■ **Action item**:
Beginning with the first line below, please restate each line exactly, down to and including the line containing "# Ta2CBi2IO4Lu, a".

■ **Information supplied**:
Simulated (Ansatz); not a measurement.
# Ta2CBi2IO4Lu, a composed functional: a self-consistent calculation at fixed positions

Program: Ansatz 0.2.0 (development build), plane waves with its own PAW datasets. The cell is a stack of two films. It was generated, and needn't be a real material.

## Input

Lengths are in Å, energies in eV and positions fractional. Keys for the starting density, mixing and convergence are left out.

■ **Task answer**:
Simulated (Ansatz); not a measurement.
# Ta2CBi2IO4Lu, a composed functional: a self-consistent calculation at fixed positions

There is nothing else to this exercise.